--- RECORDS PROVIDED Enclosed Below ---

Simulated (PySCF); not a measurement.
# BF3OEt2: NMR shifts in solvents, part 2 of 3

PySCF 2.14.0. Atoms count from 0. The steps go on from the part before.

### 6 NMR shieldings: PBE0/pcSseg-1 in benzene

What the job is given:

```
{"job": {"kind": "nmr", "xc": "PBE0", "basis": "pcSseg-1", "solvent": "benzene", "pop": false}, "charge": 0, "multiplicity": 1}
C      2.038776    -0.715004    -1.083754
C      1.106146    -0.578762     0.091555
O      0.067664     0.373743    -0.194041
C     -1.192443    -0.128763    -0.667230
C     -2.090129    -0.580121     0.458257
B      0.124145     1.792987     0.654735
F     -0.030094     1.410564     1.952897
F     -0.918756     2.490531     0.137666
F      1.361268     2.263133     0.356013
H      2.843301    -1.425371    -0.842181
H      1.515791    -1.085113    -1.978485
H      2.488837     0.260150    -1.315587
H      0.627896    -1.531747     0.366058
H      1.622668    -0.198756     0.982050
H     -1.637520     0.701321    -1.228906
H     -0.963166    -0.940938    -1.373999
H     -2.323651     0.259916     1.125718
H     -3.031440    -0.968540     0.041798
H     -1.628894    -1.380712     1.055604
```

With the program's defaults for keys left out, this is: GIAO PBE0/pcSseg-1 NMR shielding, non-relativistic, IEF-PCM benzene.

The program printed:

--- End of Enclosed RECORDS PROVIDED ---

• _ACTION ITEM_
The first line of the records begins the span, and the line containing "With the program's" ends it. Reproduce that span exactly, both ends included.

• _WRITTEN RESPONSE_
Simulated (PySCF); not a measurement.
# BF3OEt2: NMR shifts in solvents, part 2 of 3

PySCF 2.14.0. Atoms count from 0. The steps go on from the part before.

### 6 NMR shieldings: PBE0/pcSseg-1 in benzene

What the job is given:

```
{"job": {"kind": "nmr", "xc": "PBE0", "basis": "pcSseg-1", "solvent": "benzene", "pop": false}, "charge": 0, "multiplicity": 1}
C      2.038776    -0.715004    -1.083754
C      1.106146    -0.578762     0.091555
O      0.067664     0.373743    -0.194041
C     -1.192443    -0.128763    -0.667230
C     -2.090129    -0.580121     0.458257
B      0.124145     1.792987     0.654735
F     -0.030094     1.410564     1.952897
F     -0.918756     2.490531     0.137666
F      1.361268     2.263133     0.356013
H      2.843301    -1.425371    -0.842181
H      1.515791    -1.085113    -1.978485
H      2.488837     0.260150    -1.315587
H      0.627896    -1.531747     0.366058
H      1.622668    -0.198756     0.982050
H     -1.637520     0.701321    -1.228906
H     -0.963166    -0.940938    -1.373999
H     -2.323651     0.259916     1.125718
H     -3.031440    -0.968540     0.041798
H     -1.628894    -1.380712     1.055604
```

With the program's defaults for keys left out, this is: GIAO PBE0/pcSseg-1 NMR shielding, non-relativistic, IEF-PCM benzene.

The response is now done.